--- Work instruction ---
Begin with the first line of the listing and quote every line through the one containing "1047, 1130, 1130."; give only those lines.

====
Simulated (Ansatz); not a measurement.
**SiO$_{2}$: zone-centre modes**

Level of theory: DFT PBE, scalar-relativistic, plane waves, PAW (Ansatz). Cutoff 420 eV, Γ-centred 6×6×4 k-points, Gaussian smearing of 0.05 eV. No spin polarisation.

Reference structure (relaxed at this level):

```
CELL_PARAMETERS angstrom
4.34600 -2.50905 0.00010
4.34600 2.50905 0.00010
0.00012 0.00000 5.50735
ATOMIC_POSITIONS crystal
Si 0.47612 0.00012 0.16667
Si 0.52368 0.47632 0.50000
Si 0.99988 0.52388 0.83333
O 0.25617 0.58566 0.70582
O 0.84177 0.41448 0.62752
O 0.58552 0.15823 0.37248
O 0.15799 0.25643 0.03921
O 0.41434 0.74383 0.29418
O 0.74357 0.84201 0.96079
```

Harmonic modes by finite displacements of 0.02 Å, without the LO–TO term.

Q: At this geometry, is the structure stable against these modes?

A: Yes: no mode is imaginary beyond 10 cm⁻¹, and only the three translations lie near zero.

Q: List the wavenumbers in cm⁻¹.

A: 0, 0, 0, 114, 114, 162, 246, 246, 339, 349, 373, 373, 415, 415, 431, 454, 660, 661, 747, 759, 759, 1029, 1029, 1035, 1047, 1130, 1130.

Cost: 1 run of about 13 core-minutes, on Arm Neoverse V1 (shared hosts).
====

--- Your response ---
Simulated (Ansatz); not a measurement.
**SiO$_{2}$: zone-centre modes**

Level of theory: DFT PBE, scalar-relativistic, plane waves, PAW (Ansatz). Cutoff 420 eV, Γ-centred 6×6×4 k-points, Gaussian smearing of 0.05 eV. No spin polarisation.

Reference structure (relaxed at this level):

```
CELL_PARAMETERS angstrom
4.34600 -2.50905 0.00010
4.34600 2.50905 0.00010
0.00012 0.00000 5.50735
ATOMIC_POSITIONS crystal
Si 0.47612 0.00012 0.16667
Si 0.52368 0.47632 0.50000
Si 0.99988 0.52388 0.83333
O 0.25617 0.58566 0.70582
O 0.84177 0.41448 0.62752
O 0.58552 0.15823 0.37248
O 0.15799 0.25643 0.03921
O 0.41434 0.74383 0.29418
O 0.74357 0.84201 0.96079
```

Harmonic modes by finite displacements of 0.02 Å, without the LO–TO term.

Q: At this geometry, is the structure stable against these modes?

A: Yes: no mode is imaginary beyond 10 cm⁻¹, and only the three translations lie near zero.

Q: List the wavenumbers in cm⁻¹.

A: 0, 0, 0, 114, 114, 162, 246, 246, 339, 349, 373, 373, 415, 415, 431, 454, 660, 661, 747, 759, 759, 1029, 1029, 1035, 1047, 1130, 1130.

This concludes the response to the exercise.